• DATASET:
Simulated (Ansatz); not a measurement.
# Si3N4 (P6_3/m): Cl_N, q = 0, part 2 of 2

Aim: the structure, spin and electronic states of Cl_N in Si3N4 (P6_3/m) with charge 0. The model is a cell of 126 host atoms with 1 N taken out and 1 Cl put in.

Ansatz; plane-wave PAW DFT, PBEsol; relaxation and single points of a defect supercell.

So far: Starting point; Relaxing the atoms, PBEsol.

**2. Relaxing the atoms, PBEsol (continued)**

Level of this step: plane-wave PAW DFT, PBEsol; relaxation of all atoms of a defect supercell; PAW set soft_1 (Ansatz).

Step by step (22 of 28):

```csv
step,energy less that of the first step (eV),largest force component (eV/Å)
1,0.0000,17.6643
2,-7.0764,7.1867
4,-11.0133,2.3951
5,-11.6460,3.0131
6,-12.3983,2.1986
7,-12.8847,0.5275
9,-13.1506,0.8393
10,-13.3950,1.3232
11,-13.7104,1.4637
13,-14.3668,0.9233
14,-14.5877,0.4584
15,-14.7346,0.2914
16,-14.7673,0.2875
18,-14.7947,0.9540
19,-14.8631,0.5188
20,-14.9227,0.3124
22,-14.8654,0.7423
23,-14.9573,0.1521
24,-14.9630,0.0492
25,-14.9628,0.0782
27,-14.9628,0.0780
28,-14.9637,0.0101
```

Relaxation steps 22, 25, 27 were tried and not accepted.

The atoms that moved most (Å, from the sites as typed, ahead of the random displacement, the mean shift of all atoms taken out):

• ASSIGNMENT:
Within the listing above, locate the line containing "atoms, PBEsol (continued)**" and the line containing "Relaxation steps 22, 25, 27". Reproduce those two lines and all lines between them exactly, with nothing added.

• TASK SOLUTION:
**2. Relaxing the atoms, PBEsol (continued)**

Level of this step: plane-wave PAW DFT, PBEsol; relaxation of all atoms of a defect supercell; PAW set soft_1 (Ansatz).

Step by step (22 of 28):

```csv
step,energy less that of the first step (eV),largest force component (eV/Å)
1,0.0000,17.6643
2,-7.0764,7.1867
4,-11.0133,2.3951
5,-11.6460,3.0131
6,-12.3983,2.1986
7,-12.8847,0.5275
9,-13.1506,0.8393
10,-13.3950,1.3232
11,-13.7104,1.4637
13,-14.3668,0.9233
14,-14.5877,0.4584
15,-14.7346,0.2914
16,-14.7673,0.2875
18,-14.7947,0.9540
19,-14.8631,0.5188
20,-14.9227,0.3124
22,-14.8654,0.7423
23,-14.9573,0.1521
24,-14.9630,0.0492
25,-14.9628,0.0782
27,-14.9628,0.0780
28,-14.9637,0.0101
```

Relaxation steps 22, 25, 27 were tried and not accepted.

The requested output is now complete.